◆ REQUIRED ACTION: Repeat exactly the lines from the start of the entries below through the line containing "Ansatz 0.2.0 |". Omit the rest.

◆ DATA FOR REVIEW:
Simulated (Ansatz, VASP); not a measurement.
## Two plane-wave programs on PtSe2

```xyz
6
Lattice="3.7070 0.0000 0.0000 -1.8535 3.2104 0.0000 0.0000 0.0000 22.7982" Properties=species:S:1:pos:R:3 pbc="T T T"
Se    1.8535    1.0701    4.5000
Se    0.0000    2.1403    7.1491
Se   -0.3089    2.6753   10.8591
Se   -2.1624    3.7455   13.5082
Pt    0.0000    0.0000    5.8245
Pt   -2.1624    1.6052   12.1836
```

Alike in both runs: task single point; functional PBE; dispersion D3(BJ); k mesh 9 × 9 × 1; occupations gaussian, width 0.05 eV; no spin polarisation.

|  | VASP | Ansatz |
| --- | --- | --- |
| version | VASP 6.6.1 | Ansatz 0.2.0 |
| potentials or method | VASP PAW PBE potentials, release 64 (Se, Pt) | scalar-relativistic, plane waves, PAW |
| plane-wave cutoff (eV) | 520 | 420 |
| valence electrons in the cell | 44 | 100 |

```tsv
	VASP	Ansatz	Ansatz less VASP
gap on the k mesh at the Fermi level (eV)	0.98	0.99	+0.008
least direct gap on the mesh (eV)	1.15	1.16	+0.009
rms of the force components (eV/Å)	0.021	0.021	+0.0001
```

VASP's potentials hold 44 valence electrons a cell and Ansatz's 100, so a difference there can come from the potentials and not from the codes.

◆ WORKED SOLUTION:
Simulated (Ansatz, VASP); not a measurement.
## Two plane-wave programs on PtSe2

```xyz
6
Lattice="3.7070 0.0000 0.0000 -1.8535 3.2104 0.0000 0.0000 0.0000 22.7982" Properties=species:S:1:pos:R:3 pbc="T T T"
Se    1.8535    1.0701    4.5000
Se    0.0000    2.1403    7.1491
Se   -0.3089    2.6753   10.8591
Se   -2.1624    3.7455   13.5082
Pt    0.0000    0.0000    5.8245
Pt   -2.1624    1.6052   12.1836
```

Alike in both runs: task single point; functional PBE; dispersion D3(BJ); k mesh 9 × 9 × 1; occupations gaussian, width 0.05 eV; no spin polarisation.

|  | VASP | Ansatz |
| --- | --- | --- |
| version | VASP 6.6.1 | Ansatz 0.2.0 |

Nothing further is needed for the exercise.